***** Given records *****

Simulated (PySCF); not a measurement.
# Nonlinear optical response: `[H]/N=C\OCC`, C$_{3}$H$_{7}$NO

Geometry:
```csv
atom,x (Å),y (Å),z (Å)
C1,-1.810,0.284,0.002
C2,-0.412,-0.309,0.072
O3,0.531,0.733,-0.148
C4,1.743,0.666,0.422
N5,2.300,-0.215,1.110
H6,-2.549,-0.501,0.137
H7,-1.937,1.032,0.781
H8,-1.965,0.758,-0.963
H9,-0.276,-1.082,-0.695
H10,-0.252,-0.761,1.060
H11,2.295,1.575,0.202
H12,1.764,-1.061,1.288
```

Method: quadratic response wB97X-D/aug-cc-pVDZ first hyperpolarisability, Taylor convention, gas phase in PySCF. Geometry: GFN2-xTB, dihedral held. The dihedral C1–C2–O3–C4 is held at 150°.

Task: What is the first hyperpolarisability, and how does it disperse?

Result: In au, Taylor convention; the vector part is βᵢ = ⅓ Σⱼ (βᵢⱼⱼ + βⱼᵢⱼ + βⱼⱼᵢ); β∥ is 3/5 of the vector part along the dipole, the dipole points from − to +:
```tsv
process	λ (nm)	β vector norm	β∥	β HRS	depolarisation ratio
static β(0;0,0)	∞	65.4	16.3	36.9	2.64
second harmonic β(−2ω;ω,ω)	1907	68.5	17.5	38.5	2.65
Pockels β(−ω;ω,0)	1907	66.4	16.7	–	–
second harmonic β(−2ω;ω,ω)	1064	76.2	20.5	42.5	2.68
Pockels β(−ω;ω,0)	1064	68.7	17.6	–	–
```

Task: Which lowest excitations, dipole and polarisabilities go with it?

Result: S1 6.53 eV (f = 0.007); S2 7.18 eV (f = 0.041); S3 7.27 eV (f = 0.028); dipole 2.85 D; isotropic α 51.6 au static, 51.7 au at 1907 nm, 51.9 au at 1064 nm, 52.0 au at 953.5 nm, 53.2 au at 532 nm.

*****

The reply should hold only the lines from the top of the records through the line that has "Method: quadratic response", each one exact.

# Answer section
Simulated (PySCF); not a measurement.
# Nonlinear optical response: `[H]/N=C\OCC`, C$_{3}$H$_{7}$NO

Geometry:
```csv
atom,x (Å),y (Å),z (Å)
C1,-1.810,0.284,0.002
C2,-0.412,-0.309,0.072
O3,0.531,0.733,-0.148
C4,1.743,0.666,0.422
N5,2.300,-0.215,1.110
H6,-2.549,-0.501,0.137
H7,-1.937,1.032,0.781
H8,-1.965,0.758,-0.963
H9,-0.276,-1.082,-0.695
H10,-0.252,-0.761,1.060
H11,2.295,1.575,0.202
H12,1.764,-1.061,1.288
```

Method: quadratic response wB97X-D/aug-cc-pVDZ first hyperpolarisability, Taylor convention, gas phase in PySCF. Geometry: GFN2-xTB, dihedral held. The dihedral C1–C2–O3–C4 is held at 150°.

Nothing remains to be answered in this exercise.